══ Given data ══

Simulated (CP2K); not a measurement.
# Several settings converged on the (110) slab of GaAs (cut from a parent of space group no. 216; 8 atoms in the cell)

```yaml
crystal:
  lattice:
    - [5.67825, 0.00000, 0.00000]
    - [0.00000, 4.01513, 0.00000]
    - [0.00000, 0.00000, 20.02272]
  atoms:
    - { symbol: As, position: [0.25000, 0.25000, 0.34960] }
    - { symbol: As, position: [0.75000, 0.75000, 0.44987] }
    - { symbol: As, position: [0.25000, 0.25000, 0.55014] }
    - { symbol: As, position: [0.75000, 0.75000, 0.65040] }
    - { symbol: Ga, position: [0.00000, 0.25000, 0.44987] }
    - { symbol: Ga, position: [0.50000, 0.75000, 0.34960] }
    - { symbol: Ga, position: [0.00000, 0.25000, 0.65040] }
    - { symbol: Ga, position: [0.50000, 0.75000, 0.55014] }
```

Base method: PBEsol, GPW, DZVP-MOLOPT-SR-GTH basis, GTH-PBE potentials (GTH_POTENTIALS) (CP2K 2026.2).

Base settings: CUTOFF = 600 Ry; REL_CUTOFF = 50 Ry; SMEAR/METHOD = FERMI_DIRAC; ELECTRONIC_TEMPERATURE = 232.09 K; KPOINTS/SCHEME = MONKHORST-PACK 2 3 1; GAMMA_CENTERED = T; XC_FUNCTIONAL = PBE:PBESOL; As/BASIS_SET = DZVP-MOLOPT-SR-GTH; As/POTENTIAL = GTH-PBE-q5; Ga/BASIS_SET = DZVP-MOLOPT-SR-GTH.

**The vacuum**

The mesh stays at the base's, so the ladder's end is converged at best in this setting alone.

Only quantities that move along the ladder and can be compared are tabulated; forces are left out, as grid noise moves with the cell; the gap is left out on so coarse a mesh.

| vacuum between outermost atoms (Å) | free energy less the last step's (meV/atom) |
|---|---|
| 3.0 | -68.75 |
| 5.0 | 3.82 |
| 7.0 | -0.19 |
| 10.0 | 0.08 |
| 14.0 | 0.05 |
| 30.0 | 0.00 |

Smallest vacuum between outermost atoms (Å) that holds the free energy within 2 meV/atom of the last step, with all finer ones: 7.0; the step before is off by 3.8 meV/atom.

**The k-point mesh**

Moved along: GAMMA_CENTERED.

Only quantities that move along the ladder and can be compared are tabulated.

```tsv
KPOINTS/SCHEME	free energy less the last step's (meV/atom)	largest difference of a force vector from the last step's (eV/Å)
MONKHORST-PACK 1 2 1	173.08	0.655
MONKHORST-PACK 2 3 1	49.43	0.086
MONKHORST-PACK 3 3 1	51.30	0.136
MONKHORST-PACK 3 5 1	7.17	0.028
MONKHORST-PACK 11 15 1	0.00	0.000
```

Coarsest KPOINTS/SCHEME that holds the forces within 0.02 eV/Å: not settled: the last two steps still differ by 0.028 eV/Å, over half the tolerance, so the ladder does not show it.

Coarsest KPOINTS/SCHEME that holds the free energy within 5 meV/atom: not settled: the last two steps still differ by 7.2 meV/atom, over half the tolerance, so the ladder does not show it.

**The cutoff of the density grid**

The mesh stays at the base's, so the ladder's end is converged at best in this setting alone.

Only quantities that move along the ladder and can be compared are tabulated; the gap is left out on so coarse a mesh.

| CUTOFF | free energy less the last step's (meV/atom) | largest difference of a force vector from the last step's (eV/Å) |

═══

▶ **Work order**:
Starting at the first line of the records above, please copy every line exactly through the line containing "Base method: PBEsol, GPW, DZVP-MOLOPT-SR-GTH", and stop there.

▶ **Reply**:
Simulated (CP2K); not a measurement.
# Several settings converged on the (110) slab of GaAs (cut from a parent of space group no. 216; 8 atoms in the cell)

```yaml
crystal:
  lattice:
    - [5.67825, 0.00000, 0.00000]
    - [0.00000, 4.01513, 0.00000]
    - [0.00000, 0.00000, 20.02272]
  atoms:
    - { symbol: As, position: [0.25000, 0.25000, 0.34960] }
    - { symbol: As, position: [0.75000, 0.75000, 0.44987] }
    - { symbol: As, position: [0.25000, 0.25000, 0.55014] }
    - { symbol: As, position: [0.75000, 0.75000, 0.65040] }
    - { symbol: Ga, position: [0.00000, 0.25000, 0.44987] }
    - { symbol: Ga, position: [0.50000, 0.75000, 0.34960] }
    - { symbol: Ga, position: [0.00000, 0.25000, 0.65040] }
    - { symbol: Ga, position: [0.50000, 0.75000, 0.55014] }
```

Base method: PBEsol, GPW, DZVP-MOLOPT-SR-GTH basis, GTH-PBE potentials (GTH_POTENTIALS) (CP2K 2026.2).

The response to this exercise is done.